Work request:
Restate the records below word for word.

Excerpted data:
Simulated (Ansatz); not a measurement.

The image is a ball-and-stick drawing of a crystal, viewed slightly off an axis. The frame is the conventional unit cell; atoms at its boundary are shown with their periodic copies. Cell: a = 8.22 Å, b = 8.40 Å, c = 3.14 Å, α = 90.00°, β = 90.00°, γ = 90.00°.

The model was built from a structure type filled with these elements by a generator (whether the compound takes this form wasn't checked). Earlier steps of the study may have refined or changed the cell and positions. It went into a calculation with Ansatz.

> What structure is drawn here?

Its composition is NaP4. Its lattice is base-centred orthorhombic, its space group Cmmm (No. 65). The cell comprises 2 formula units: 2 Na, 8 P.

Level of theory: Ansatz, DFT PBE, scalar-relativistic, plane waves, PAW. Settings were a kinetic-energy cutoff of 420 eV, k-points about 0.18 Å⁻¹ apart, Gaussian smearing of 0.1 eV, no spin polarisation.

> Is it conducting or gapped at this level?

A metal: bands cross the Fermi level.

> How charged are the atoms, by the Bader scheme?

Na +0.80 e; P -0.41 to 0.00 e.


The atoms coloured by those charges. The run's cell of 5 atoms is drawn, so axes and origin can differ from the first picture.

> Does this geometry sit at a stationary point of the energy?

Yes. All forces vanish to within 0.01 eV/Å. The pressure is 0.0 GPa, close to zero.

Exercise answer:
Simulated (Ansatz); not a measurement.

The image is a ball-and-stick drawing of a crystal, viewed slightly off an axis. The frame is the conventional unit cell; atoms at its boundary are shown with their periodic copies. Cell: a = 8.22 Å, b = 8.40 Å, c = 3.14 Å, α = 90.00°, β = 90.00°, γ = 90.00°.

The model was built from a structure type filled with these elements by a generator (whether the compound takes this form wasn't checked). Earlier steps of the study may have refined or changed the cell and positions. It went into a calculation with Ansatz.

> What structure is drawn here?

Its composition is NaP4. Its lattice is base-centred orthorhombic, its space group Cmmm (No. 65). The cell comprises 2 formula units: 2 Na, 8 P.

Level of theory: Ansatz, DFT PBE, scalar-relativistic, plane waves, PAW. Settings were a kinetic-energy cutoff of 420 eV, k-points about 0.18 Å⁻¹ apart, Gaussian smearing of 0.1 eV, no spin polarisation.

> Is it conducting or gapped at this level?

A metal: bands cross the Fermi level.

> How charged are the atoms, by the Bader scheme?

Na +0.80 e; P -0.41 to 0.00 e.


The atoms coloured by those charges. The run's cell of 5 atoms is drawn, so axes and origin can differ from the first picture.

> Does this geometry sit at a stationary point of the energy?

Yes. All forces vanish to within 0.01 eV/Å. The pressure is 0.0 GPa, close to zero.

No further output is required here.